(Given records)

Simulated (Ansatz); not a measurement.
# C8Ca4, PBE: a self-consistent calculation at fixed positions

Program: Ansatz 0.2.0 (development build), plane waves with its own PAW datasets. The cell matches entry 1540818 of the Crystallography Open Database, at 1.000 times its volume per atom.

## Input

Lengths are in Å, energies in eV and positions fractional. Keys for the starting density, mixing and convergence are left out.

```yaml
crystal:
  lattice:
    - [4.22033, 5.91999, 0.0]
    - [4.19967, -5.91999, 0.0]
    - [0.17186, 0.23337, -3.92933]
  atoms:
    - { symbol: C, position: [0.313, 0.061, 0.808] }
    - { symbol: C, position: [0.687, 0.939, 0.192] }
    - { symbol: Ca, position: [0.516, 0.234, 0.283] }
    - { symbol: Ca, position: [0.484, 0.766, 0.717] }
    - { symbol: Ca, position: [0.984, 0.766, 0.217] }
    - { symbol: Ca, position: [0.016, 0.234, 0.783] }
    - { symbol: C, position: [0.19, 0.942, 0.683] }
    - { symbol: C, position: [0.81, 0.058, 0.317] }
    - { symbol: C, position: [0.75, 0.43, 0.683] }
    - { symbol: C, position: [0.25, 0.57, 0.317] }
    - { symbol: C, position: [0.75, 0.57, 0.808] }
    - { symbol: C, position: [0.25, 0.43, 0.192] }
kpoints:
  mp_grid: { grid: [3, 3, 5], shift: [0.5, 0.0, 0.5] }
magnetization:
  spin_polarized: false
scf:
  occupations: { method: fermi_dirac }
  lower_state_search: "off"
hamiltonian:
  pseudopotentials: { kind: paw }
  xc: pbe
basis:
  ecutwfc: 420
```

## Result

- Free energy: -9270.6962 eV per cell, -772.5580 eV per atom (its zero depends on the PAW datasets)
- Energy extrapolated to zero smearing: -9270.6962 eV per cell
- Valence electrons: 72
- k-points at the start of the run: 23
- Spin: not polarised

(End Given records)

In the entries above, please find the line with "- Valence electrons: 72" and the line with "- k-points at the start of the run: 23", then write out exactly those two lines and every line between them, and nothing more.

Task result:
- Valence electrons: 72
- k-points at the start of the run: 23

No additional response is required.